Exercise: Word for word, retype each record shown below.

_ _ _ _ _

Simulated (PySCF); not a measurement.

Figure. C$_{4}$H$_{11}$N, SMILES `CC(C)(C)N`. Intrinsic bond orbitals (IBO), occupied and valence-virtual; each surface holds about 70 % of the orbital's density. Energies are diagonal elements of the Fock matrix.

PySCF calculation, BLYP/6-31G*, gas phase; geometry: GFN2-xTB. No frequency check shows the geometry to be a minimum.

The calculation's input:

_ _ _ _ _

Answer section:
Simulated (PySCF); not a measurement.

Figure. C$_{4}$H$_{11}$N, SMILES `CC(C)(C)N`. Intrinsic bond orbitals (IBO), occupied and valence-virtual; each surface holds about 70 % of the orbital's density. Energies are diagonal elements of the Fock matrix.

PySCF calculation, BLYP/6-31G*, gas phase; geometry: GFN2-xTB. No frequency check shows the geometry to be a minimum.

The calculation's input:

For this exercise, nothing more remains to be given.